Source information ▸
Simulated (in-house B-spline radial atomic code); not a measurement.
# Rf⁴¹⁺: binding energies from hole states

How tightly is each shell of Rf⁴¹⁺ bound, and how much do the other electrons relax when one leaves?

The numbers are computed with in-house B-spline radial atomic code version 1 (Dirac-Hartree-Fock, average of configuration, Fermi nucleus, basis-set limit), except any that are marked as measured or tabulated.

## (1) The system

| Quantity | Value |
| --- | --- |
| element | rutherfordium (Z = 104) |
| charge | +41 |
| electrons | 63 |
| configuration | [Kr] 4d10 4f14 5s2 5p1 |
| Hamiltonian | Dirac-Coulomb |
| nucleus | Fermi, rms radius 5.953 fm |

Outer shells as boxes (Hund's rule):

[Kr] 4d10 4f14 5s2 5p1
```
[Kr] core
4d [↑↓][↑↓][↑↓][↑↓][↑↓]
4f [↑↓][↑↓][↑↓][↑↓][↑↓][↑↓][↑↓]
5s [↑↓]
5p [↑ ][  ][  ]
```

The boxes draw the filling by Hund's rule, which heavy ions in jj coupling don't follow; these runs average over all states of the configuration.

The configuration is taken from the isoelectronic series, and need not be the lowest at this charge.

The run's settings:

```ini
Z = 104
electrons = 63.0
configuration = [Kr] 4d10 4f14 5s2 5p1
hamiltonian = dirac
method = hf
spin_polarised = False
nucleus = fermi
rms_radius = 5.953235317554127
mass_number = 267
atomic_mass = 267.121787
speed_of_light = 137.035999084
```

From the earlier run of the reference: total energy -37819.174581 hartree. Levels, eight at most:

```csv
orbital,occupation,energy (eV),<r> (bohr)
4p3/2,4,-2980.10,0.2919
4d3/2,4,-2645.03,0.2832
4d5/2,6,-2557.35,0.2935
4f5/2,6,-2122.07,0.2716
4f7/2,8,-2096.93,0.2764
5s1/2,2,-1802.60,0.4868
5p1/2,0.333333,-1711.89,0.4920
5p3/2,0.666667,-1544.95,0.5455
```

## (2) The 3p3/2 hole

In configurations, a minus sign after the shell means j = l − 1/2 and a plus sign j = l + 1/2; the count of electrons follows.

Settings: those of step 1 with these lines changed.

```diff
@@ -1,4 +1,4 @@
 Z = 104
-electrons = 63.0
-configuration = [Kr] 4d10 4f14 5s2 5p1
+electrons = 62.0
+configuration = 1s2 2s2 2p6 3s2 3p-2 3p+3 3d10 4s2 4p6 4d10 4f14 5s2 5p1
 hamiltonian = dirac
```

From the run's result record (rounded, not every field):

Required action ▸ Your answer must be the lines from the first line of the records through the line containing "radius 5.953 fm |", copied exactly.

Expected answer ▸
Simulated (in-house B-spline radial atomic code); not a measurement.
# Rf⁴¹⁺: binding energies from hole states

How tightly is each shell of Rf⁴¹⁺ bound, and how much do the other electrons relax when one leaves?

The numbers are computed with in-house B-spline radial atomic code version 1 (Dirac-Hartree-Fock, average of configuration, Fermi nucleus, basis-set limit), except any that are marked as measured or tabulated.

## (1) The system

| Quantity | Value |
| --- | --- |
| element | rutherfordium (Z = 104) |
| charge | +41 |
| electrons | 63 |
| configuration | [Kr] 4d10 4f14 5s2 5p1 |
| Hamiltonian | Dirac-Coulomb |
| nucleus | Fermi, rms radius 5.953 fm |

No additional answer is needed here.